(BRIEF)
Up to and including the line with "H5, H8 (0.15 e).", restate the material below word for word, beginning with its first line.

◆ ◆ ◆ ◆

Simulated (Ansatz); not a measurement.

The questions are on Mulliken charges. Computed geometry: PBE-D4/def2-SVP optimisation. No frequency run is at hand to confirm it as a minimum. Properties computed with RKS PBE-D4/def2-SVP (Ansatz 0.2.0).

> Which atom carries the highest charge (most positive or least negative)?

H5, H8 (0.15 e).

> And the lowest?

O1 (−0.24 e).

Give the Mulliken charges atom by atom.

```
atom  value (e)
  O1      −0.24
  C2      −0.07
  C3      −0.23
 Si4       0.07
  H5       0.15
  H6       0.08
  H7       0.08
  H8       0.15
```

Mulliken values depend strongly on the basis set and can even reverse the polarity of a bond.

◆ ◆ ◆ ◆

(WRITTEN SOLUTION)
Simulated (Ansatz); not a measurement.

The questions are on Mulliken charges. Computed geometry: PBE-D4/def2-SVP optimisation. No frequency run is at hand to confirm it as a minimum. Properties computed with RKS PBE-D4/def2-SVP (Ansatz 0.2.0).

> Which atom carries the highest charge (most positive or least negative)?

H5, H8 (0.15 e).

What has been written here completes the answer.